**ACTION ITEM:** Before you finish, make sure each line of the records has been retyped exactly.

....................

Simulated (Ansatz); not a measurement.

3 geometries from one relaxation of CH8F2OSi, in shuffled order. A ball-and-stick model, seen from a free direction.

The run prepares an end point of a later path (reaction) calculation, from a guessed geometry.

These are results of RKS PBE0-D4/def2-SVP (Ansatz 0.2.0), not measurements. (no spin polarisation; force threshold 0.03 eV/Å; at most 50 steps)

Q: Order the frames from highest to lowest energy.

....................

**WRITTEN ANSWER:**
Simulated (Ansatz); not a measurement.

3 geometries from one relaxation of CH8F2OSi, in shuffled order. A ball-and-stick model, seen from a free direction.

The run prepares an end point of a later path (reaction) calculation, from a guessed geometry.

These are results of RKS PBE0-D4/def2-SVP (Ansatz 0.2.0), not measurements. (no spin polarisation; force threshold 0.03 eV/Å; at most 50 steps)

Q: Order the frames from highest to lowest energy.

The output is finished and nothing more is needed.